■ **Requirement**
Exactly reproduce each of the entries shown below.

■ **Provided material**
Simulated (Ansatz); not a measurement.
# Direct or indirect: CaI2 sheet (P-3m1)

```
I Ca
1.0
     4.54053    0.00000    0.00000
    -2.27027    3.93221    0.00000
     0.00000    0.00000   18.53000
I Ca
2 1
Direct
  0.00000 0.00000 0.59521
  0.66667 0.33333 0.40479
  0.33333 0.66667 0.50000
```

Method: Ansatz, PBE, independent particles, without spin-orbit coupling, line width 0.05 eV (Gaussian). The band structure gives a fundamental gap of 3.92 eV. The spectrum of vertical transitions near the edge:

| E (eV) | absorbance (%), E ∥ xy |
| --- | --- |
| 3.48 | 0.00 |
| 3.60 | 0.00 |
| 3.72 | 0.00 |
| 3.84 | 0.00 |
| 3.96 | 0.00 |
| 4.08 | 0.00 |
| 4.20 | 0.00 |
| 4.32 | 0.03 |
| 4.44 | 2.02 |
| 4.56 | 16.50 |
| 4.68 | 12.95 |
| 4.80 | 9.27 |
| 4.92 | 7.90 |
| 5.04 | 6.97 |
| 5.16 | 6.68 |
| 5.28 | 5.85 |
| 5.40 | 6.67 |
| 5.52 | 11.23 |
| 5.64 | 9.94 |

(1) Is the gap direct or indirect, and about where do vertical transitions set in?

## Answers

■ **Answer area**
Simulated (Ansatz); not a measurement.
# Direct or indirect: CaI2 sheet (P-3m1)

```
I Ca
1.0
     4.54053    0.00000    0.00000
    -2.27027    3.93221    0.00000
     0.00000    0.00000   18.53000
I Ca
2 1
Direct
  0.00000 0.00000 0.59521
  0.66667 0.33333 0.40479
  0.33333 0.66667 0.50000
```

Method: Ansatz, PBE, independent particles, without spin-orbit coupling, line width 0.05 eV (Gaussian). The band structure gives a fundamental gap of 3.92 eV. The spectrum of vertical transitions near the edge:

| E (eV) | absorbance (%), E ∥ xy |
| --- | --- |
| 3.48 | 0.00 |
| 3.60 | 0.00 |
| 3.72 | 0.00 |
| 3.84 | 0.00 |
| 3.96 | 0.00 |
| 4.08 | 0.00 |
| 4.20 | 0.00 |
| 4.32 | 0.03 |
| 4.44 | 2.02 |
| 4.56 | 16.50 |
| 4.68 | 12.95 |
| 4.80 | 9.27 |
| 4.92 | 7.90 |
| 5.04 | 6.97 |
| 5.16 | 6.68 |
| 5.28 | 5.85 |
| 5.40 | 6.67 |
| 5.52 | 11.23 |
| 5.64 | 9.94 |

(1) Is the gap direct or indirect, and about where do vertical transitions set in?

## Answers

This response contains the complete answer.